▶

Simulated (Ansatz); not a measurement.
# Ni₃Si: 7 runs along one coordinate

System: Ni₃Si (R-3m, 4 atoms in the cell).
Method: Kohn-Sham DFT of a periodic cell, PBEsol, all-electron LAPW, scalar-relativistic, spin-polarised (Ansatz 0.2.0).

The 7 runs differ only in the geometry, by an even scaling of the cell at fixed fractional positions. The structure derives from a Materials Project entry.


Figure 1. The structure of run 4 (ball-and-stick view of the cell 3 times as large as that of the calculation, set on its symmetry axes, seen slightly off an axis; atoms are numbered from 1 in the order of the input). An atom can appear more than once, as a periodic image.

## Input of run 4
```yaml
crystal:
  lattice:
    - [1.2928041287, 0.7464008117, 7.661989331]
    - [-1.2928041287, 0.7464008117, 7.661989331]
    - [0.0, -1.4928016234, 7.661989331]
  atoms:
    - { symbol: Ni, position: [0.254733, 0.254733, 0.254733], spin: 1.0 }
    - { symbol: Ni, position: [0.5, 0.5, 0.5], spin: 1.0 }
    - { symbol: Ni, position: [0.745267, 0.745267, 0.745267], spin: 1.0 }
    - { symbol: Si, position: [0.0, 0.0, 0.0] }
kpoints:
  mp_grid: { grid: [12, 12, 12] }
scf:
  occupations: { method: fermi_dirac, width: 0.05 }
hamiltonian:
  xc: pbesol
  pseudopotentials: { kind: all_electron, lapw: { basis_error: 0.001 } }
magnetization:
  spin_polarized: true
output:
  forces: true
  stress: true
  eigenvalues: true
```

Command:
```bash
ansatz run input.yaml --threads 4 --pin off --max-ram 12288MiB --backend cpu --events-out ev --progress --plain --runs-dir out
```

◀

# [Work instruction]
Each entry above is to be transcribed without alteration.

# [Response box]
Simulated (Ansatz); not a measurement.
# Ni₃Si: 7 runs along one coordinate

System: Ni₃Si (R-3m, 4 atoms in the cell).
Method: Kohn-Sham DFT of a periodic cell, PBEsol, all-electron LAPW, scalar-relativistic, spin-polarised (Ansatz 0.2.0).

The 7 runs differ only in the geometry, by an even scaling of the cell at fixed fractional positions. The structure derives from a Materials Project entry.


Figure 1. The structure of run 4 (ball-and-stick view of the cell 3 times as large as that of the calculation, set on its symmetry axes, seen slightly off an axis; atoms are numbered from 1 in the order of the input). An atom can appear more than once, as a periodic image.

## Input of run 4
```yaml
crystal:
  lattice:
    - [1.2928041287, 0.7464008117, 7.661989331]
    - [-1.2928041287, 0.7464008117, 7.661989331]
    - [0.0, -1.4928016234, 7.661989331]
  atoms:
    - { symbol: Ni, position: [0.254733, 0.254733, 0.254733], spin: 1.0 }
    - { symbol: Ni, position: [0.5, 0.5, 0.5], spin: 1.0 }
    - { symbol: Ni, position: [0.745267, 0.745267, 0.745267], spin: 1.0 }
    - { symbol: Si, position: [0.0, 0.0, 0.0] }
kpoints:
  mp_grid: { grid: [12, 12, 12] }
scf:
  occupations: { method: fermi_dirac, width: 0.05 }
hamiltonian:
  xc: pbesol
  pseudopotentials: { kind: all_electron, lapw: { basis_error: 0.001 } }
magnetization:
  spin_polarized: true
output:
  forces: true
  stress: true
  eigenvalues: true
```

Command:
```bash
ansatz run input.yaml --threads 4 --pin off --max-ram 12288MiB --backend cpu --events-out ev --progress --plain --runs-dir out
```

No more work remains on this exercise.